## Work task
Find the line containing "CsBr (CsCl type, Pm-3m)" in the listing below. Repeat it exactly, along with each following line up to and including the one containing "gave 1.91 GPa.".

------------------------------

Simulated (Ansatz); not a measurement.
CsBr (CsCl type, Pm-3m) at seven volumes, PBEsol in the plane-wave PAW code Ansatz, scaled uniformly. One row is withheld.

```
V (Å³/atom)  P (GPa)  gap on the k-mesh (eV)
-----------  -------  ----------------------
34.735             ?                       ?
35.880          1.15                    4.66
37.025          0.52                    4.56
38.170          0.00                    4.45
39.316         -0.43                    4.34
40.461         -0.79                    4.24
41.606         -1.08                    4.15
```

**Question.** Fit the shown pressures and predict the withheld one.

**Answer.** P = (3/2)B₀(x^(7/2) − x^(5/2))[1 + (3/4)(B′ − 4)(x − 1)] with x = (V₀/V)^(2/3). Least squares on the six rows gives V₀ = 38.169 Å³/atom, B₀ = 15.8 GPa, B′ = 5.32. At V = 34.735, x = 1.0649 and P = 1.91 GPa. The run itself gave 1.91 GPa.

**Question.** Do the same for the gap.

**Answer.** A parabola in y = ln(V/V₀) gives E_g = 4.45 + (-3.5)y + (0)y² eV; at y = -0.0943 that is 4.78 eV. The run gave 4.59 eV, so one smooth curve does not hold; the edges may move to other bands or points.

------------------------------

## Response area
CsBr (CsCl type, Pm-3m) at seven volumes, PBEsol in the plane-wave PAW code Ansatz, scaled uniformly. One row is withheld.

```
V (Å³/atom)  P (GPa)  gap on the k-mesh (eV)
-----------  -------  ----------------------
34.735             ?                       ?
35.880          1.15                    4.66
37.025          0.52                    4.56
38.170          0.00                    4.45
39.316         -0.43                    4.34
40.461         -0.79                    4.24
41.606         -1.08                    4.15
```

**Question.** Fit the shown pressures and predict the withheld one.

**Answer.** P = (3/2)B₀(x^(7/2) − x^(5/2))[1 + (3/4)(B′ − 4)(x − 1)] with x = (V₀/V)^(2/3). Least squares on the six rows gives V₀ = 38.169 Å³/atom, B₀ = 15.8 GPa, B′ = 5.32. At V = 34.735, x = 1.0649 and P = 1.91 GPa. The run itself gave 1.91 GPa.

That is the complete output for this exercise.